- **Assignment**: Below are several records. Retype exactly those lines running from the one with "mesh | 6 × 6 × 1 |" through the one with "22 | band 23 |", end lines included, and no others.

- **Supplied records**:
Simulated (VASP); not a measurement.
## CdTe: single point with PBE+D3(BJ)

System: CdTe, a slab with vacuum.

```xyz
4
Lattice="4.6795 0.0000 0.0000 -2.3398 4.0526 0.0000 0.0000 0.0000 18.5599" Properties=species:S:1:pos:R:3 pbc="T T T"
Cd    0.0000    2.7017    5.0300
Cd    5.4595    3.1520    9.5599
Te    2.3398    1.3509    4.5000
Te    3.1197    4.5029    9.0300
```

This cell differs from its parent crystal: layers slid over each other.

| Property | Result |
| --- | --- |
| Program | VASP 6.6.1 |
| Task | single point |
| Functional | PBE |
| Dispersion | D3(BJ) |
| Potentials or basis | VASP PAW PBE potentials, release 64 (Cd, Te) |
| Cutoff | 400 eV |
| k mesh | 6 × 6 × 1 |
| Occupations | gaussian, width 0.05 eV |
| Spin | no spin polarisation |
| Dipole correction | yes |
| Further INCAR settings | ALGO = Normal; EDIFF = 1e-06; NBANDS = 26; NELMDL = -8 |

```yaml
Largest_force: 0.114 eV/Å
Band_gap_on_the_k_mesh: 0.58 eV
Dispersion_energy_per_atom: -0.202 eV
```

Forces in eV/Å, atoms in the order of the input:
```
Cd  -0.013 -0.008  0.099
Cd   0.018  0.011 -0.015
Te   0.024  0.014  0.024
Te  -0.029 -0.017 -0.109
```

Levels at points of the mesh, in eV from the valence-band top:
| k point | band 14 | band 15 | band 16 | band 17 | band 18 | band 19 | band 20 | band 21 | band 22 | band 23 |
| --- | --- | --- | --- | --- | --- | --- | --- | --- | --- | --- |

- **Expected answer**:
| k mesh | 6 × 6 × 1 |
| Occupations | gaussian, width 0.05 eV |
| Spin | no spin polarisation |
| Dipole correction | yes |
| Further INCAR settings | ALGO = Normal; EDIFF = 1e-06; NBANDS = 26; NELMDL = -8 |

```yaml
Largest_force: 0.114 eV/Å
Band_gap_on_the_k_mesh: 0.58 eV
Dispersion_energy_per_atom: -0.202 eV
```

Forces in eV/Å, atoms in the order of the input:
```
Cd  -0.013 -0.008  0.099
Cd   0.018  0.011 -0.015
Te   0.024  0.014  0.024
Te  -0.029 -0.017 -0.109
```

Levels at points of the mesh, in eV from the valence-band top:
| k point | band 14 | band 15 | band 16 | band 17 | band 18 | band 19 | band 20 | band 21 | band 22 | band 23 |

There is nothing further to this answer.